> **BRIEF**
Write out again, exactly, the lines of the listing below from the first one through the one that contains "to a structure.**", and no other lines.

> **INFORMATION SUPPLIED**
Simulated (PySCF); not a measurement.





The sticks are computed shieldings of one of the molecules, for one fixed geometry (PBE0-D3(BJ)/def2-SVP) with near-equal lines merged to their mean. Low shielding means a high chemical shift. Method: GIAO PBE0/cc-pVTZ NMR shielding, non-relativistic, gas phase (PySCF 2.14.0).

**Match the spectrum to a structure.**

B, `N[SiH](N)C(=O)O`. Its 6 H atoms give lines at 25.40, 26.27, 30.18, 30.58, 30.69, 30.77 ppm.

> **TASK SOLUTION**
Simulated (PySCF); not a measurement.





The sticks are computed shieldings of one of the molecules, for one fixed geometry (PBE0-D3(BJ)/def2-SVP) with near-equal lines merged to their mean. Low shielding means a high chemical shift. Method: GIAO PBE0/cc-pVTZ NMR shielding, non-relativistic, gas phase (PySCF 2.14.0).

**Match the spectrum to a structure.**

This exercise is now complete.